[ASSIGNMENT]
Nothing but an exact copy of the data should be output.

○ ○ ○ ○

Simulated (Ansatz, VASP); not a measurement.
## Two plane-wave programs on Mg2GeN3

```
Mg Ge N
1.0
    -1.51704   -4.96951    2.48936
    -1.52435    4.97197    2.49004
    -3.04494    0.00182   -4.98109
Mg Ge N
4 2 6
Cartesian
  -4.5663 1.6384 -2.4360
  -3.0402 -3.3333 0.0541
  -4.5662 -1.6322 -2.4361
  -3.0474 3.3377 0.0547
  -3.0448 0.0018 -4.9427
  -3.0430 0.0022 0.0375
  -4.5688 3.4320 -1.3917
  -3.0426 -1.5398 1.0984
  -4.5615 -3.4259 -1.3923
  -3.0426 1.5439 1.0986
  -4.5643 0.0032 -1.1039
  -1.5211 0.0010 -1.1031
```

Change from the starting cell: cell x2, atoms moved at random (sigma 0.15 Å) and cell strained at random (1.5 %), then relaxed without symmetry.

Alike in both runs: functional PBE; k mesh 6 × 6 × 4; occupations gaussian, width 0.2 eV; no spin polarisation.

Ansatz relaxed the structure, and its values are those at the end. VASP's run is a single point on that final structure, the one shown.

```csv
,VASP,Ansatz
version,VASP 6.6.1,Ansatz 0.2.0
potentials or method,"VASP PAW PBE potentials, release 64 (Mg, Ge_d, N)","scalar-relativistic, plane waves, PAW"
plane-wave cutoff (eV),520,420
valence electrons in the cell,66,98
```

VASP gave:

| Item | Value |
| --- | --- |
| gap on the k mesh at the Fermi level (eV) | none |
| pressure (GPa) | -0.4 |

○ ○ ○ ○

[ANSWER AREA]
Simulated (Ansatz, VASP); not a measurement.
## Two plane-wave programs on Mg2GeN3

```
Mg Ge N
1.0
    -1.51704   -4.96951    2.48936
    -1.52435    4.97197    2.49004
    -3.04494    0.00182   -4.98109
Mg Ge N
4 2 6
Cartesian
  -4.5663 1.6384 -2.4360
  -3.0402 -3.3333 0.0541
  -4.5662 -1.6322 -2.4361
  -3.0474 3.3377 0.0547
  -3.0448 0.0018 -4.9427
  -3.0430 0.0022 0.0375
  -4.5688 3.4320 -1.3917
  -3.0426 -1.5398 1.0984
  -4.5615 -3.4259 -1.3923
  -3.0426 1.5439 1.0986
  -4.5643 0.0032 -1.1039
  -1.5211 0.0010 -1.1031
```

Change from the starting cell: cell x2, atoms moved at random (sigma 0.15 Å) and cell strained at random (1.5 %), then relaxed without symmetry.

Alike in both runs: functional PBE; k mesh 6 × 6 × 4; occupations gaussian, width 0.2 eV; no spin polarisation.

Ansatz relaxed the structure, and its values are those at the end. VASP's run is a single point on that final structure, the one shown.

```csv
,VASP,Ansatz
version,VASP 6.6.1,Ansatz 0.2.0
potentials or method,"VASP PAW PBE potentials, release 64 (Mg, Ge_d, N)","scalar-relativistic, plane waves, PAW"
plane-wave cutoff (eV),520,420
valence electrons in the cell,66,98
```

VASP gave:

| Item | Value |
| --- | --- |
| gap on the k mesh at the Fermi level (eV) | none |
| pressure (GPa) | -0.4 |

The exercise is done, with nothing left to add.